● **EXERCISE**
From the entries below, return exactly the lines beginning at the one that contains "The geometry comes" and ending at the one that contains "Hardware: 2 threads", both of them included, and only those lines.

--- START ---
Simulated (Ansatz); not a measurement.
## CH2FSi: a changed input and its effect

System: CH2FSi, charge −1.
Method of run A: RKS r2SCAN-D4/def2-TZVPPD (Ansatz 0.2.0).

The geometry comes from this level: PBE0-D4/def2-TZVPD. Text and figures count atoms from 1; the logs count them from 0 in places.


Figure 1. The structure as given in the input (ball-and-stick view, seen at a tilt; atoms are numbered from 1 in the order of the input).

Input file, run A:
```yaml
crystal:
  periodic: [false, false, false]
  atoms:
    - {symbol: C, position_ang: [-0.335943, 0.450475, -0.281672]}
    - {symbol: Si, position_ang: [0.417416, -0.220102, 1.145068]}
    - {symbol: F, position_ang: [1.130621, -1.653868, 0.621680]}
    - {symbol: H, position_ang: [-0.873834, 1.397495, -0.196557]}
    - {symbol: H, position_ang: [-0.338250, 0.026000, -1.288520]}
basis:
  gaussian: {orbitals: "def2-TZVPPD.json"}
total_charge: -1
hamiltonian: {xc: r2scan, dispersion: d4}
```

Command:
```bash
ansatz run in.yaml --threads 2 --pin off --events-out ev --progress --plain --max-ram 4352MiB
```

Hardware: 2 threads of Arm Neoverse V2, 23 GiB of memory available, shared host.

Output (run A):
--- END ---

● **ANSWER SPACE**
The geometry comes from this level: PBE0-D4/def2-TZVPD. Text and figures count atoms from 1; the logs count them from 0 in places.


Figure 1. The structure as given in the input (ball-and-stick view, seen at a tilt; atoms are numbered from 1 in the order of the input).

Input file, run A:
```yaml
crystal:
  periodic: [false, false, false]
  atoms:
    - {symbol: C, position_ang: [-0.335943, 0.450475, -0.281672]}
    - {symbol: Si, position_ang: [0.417416, -0.220102, 1.145068]}
    - {symbol: F, position_ang: [1.130621, -1.653868, 0.621680]}
    - {symbol: H, position_ang: [-0.873834, 1.397495, -0.196557]}
    - {symbol: H, position_ang: [-0.338250, 0.026000, -1.288520]}
basis:
  gaussian: {orbitals: "def2-TZVPPD.json"}
total_charge: -1
hamiltonian: {xc: r2scan, dispersion: d4}
```

Command:
```bash
ansatz run in.yaml --threads 2 --pin off --events-out ev --progress --plain --max-ram 4352MiB
```

Hardware: 2 threads of Arm Neoverse V2, 23 GiB of memory available, shared host.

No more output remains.